Data extracts:
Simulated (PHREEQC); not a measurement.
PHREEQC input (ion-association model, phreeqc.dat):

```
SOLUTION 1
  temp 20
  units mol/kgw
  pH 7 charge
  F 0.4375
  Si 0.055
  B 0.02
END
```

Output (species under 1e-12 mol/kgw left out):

Work order:
Word for word, copy out all the data given above.

Exercise output:
Simulated (PHREEQC); not a measurement.
PHREEQC input (ion-association model, phreeqc.dat):

```
SOLUTION 1
  temp 20
  units mol/kgw
  pH 7 charge
  F 0.4375
  Si 0.055
  B 0.02
END
```

Output (species under 1e-12 mol/kgw left out):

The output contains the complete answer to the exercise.